DATA RECORDS.
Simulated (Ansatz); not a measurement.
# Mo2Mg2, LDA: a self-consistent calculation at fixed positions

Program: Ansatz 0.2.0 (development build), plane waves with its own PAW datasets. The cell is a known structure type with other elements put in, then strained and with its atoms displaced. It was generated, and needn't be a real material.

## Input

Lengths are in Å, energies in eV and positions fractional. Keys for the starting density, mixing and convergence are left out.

ASSIGNMENT. Each entry above is to be quoted exactly.

ANSWER SECTION.
Simulated (Ansatz); not a measurement.
# Mo2Mg2, LDA: a self-consistent calculation at fixed positions

Program: Ansatz 0.2.0 (development build), plane waves with its own PAW datasets. The cell is a known structure type with other elements put in, then strained and with its atoms displaced. It was generated, and needn't be a real material.

## Input

Lengths are in Å, energies in eV and positions fractional. Keys for the starting density, mixing and convergence are left out.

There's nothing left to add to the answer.